Source material:
• • •
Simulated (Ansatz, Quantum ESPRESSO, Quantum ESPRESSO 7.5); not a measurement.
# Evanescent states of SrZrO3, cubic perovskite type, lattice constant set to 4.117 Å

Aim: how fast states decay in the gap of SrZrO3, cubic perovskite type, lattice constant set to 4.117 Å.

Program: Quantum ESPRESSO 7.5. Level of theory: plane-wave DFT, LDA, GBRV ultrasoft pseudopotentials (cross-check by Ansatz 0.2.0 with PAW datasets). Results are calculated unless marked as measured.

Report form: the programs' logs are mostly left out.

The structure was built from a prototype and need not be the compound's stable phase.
• • •

Exercise: Can you reproduce all the material exactly?

Task answer:
Simulated (Ansatz, Quantum ESPRESSO, Quantum ESPRESSO 7.5); not a measurement.
# Evanescent states of SrZrO3, cubic perovskite type, lattice constant set to 4.117 Å

Aim: how fast states decay in the gap of SrZrO3, cubic perovskite type, lattice constant set to 4.117 Å.

Program: Quantum ESPRESSO 7.5. Level of theory: plane-wave DFT, LDA, GBRV ultrasoft pseudopotentials (cross-check by Ansatz 0.2.0 with PAW datasets). Results are calculated unless marked as measured.

Report form: the programs' logs are mostly left out.

The structure was built from a prototype and need not be the compound's stable phase.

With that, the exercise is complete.